Brief:
Below are records; reproduce exactly the lines from the one that has "These are results" through the one that has "### Describe what moved and what it gained.", ends included, and nothing more.

Dataset extract:
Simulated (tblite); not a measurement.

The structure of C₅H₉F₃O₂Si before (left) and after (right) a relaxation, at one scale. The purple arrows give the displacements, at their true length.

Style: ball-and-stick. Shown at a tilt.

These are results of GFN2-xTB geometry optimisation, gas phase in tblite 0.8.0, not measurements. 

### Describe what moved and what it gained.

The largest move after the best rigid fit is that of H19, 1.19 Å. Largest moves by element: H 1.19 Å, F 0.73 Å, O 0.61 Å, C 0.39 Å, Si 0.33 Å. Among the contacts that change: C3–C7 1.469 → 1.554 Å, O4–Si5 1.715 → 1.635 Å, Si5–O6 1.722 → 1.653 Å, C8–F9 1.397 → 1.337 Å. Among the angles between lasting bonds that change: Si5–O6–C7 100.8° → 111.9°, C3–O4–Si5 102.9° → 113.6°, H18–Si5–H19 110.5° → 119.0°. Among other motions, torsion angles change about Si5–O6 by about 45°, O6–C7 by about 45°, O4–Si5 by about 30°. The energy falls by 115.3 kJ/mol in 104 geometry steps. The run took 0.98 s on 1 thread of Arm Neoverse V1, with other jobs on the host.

Your solution:
These are results of GFN2-xTB geometry optimisation, gas phase in tblite 0.8.0, not measurements. 

### Describe what moved and what it gained.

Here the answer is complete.